(Work instruction) The reply should hold every record, copied exactly.

(Input data)
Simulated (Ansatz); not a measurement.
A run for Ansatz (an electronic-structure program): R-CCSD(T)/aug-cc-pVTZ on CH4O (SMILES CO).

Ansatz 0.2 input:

(Task solution)
Simulated (Ansatz); not a measurement.
A run for Ansatz (an electronic-structure program): R-CCSD(T)/aug-cc-pVTZ on CH4O (SMILES CO).

Ansatz 0.2 input:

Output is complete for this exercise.